━━ Source information

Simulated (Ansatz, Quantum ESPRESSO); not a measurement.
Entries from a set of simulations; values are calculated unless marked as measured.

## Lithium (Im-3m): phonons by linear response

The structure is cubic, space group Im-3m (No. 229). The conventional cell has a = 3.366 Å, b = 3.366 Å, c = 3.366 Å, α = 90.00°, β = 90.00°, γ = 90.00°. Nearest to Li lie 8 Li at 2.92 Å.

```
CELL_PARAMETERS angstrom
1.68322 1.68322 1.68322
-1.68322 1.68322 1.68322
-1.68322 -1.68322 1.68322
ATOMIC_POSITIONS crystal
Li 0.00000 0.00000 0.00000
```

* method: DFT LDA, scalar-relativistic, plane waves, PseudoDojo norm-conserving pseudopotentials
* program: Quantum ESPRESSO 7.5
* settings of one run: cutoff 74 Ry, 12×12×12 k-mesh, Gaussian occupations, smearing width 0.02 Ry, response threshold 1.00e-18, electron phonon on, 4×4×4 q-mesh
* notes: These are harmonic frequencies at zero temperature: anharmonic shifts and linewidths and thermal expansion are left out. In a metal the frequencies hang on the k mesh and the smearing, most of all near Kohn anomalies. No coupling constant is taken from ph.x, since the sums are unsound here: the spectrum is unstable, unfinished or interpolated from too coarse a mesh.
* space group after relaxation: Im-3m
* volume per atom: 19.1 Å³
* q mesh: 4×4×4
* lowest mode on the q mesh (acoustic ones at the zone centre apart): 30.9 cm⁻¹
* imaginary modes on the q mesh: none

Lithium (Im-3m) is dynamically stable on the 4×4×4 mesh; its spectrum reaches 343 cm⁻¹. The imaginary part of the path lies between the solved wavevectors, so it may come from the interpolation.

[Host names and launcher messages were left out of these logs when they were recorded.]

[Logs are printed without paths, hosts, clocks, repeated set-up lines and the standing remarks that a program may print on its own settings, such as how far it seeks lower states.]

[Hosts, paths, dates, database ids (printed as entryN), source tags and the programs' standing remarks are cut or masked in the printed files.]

━━━━

> [Work item]
Copy out only the lines above from the one with "The structure is" to the one with "[Logs are printed", inclusive, exactly as they stand.

> [Task answer]
The structure is cubic, space group Im-3m (No. 229). The conventional cell has a = 3.366 Å, b = 3.366 Å, c = 3.366 Å, α = 90.00°, β = 90.00°, γ = 90.00°. Nearest to Li lie 8 Li at 2.92 Å.

```
CELL_PARAMETERS angstrom
1.68322 1.68322 1.68322
-1.68322 1.68322 1.68322
-1.68322 -1.68322 1.68322
ATOMIC_POSITIONS crystal
Li 0.00000 0.00000 0.00000
```

* method: DFT LDA, scalar-relativistic, plane waves, PseudoDojo norm-conserving pseudopotentials
* program: Quantum ESPRESSO 7.5
* settings of one run: cutoff 74 Ry, 12×12×12 k-mesh, Gaussian occupations, smearing width 0.02 Ry, response threshold 1.00e-18, electron phonon on, 4×4×4 q-mesh
* notes: These are harmonic frequencies at zero temperature: anharmonic shifts and linewidths and thermal expansion are left out. In a metal the frequencies hang on the k mesh and the smearing, most of all near Kohn anomalies. No coupling constant is taken from ph.x, since the sums are unsound here: the spectrum is unstable, unfinished or interpolated from too coarse a mesh.
* space group after relaxation: Im-3m
* volume per atom: 19.1 Å³
* q mesh: 4×4×4
* lowest mode on the q mesh (acoustic ones at the zone centre apart): 30.9 cm⁻¹
* imaginary modes on the q mesh: none

Lithium (Im-3m) is dynamically stable on the 4×4×4 mesh; its spectrum reaches 343 cm⁻¹. The imaginary part of the path lies between the solved wavevectors, so it may come from the interpolation.

[Host names and launcher messages were left out of these logs when they were recorded.]

[Logs are printed without paths, hosts, clocks, repeated set-up lines and the standing remarks that a program may print on its own settings, such as how far it seeks lower states.]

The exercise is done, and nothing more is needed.